(WORK TASK) From the entries below, retype only the lines from the one with "(5) Metal or insulator? Give the gap." through the one with "(4) In–P at", exactly as written.

(GIVEN ENTRIES)
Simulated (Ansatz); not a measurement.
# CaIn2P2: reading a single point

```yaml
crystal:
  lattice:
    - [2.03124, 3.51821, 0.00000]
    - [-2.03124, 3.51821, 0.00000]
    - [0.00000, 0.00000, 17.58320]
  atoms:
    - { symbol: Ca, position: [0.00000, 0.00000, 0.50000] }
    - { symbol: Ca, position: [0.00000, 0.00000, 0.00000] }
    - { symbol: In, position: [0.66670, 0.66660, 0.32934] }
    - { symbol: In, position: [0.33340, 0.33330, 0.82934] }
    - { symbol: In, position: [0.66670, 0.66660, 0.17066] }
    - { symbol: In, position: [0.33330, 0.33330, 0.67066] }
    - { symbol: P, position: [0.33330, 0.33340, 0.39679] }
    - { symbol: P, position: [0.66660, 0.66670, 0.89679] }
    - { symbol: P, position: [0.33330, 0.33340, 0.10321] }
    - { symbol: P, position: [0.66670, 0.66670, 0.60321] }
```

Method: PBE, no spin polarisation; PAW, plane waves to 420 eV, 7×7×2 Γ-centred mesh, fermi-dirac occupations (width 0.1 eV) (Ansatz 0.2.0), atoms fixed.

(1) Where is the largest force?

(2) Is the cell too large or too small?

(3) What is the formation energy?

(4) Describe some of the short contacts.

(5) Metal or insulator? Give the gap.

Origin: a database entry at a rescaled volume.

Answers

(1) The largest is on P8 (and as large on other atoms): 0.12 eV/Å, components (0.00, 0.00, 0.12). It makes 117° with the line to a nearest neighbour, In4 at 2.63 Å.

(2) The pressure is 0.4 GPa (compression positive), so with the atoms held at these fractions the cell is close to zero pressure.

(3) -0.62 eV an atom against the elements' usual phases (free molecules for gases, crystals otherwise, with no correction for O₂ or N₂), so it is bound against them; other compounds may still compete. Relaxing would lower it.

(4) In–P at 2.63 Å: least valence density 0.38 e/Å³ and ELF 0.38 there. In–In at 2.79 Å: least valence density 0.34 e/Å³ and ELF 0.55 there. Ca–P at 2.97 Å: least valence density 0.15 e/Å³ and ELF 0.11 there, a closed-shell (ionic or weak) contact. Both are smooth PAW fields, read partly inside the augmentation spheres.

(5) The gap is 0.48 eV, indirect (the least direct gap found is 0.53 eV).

(EXPECTED ANSWER)
(5) Metal or insulator? Give the gap.

Origin: a database entry at a rescaled volume.

Answers

(1) The largest is on P8 (and as large on other atoms): 0.12 eV/Å, components (0.00, 0.00, 0.12). It makes 117° with the line to a nearest neighbour, In4 at 2.63 Å.

(2) The pressure is 0.4 GPa (compression positive), so with the atoms held at these fractions the cell is close to zero pressure.

(3) -0.62 eV an atom against the elements' usual phases (free molecules for gases, crystals otherwise, with no correction for O₂ or N₂), so it is bound against them; other compounds may still compete. Relaxing would lower it.

(4) In–P at 2.63 Å: least valence density 0.38 e/Å³ and ELF 0.38 there. In–In at 2.79 Å: least valence density 0.34 e/Å³ and ELF 0.55 there. Ca–P at 2.97 Å: least valence density 0.15 e/Å³ and ELF 0.11 there, a closed-shell (ionic or weak) contact. Both are smooth PAW fields, read partly inside the augmentation spheres.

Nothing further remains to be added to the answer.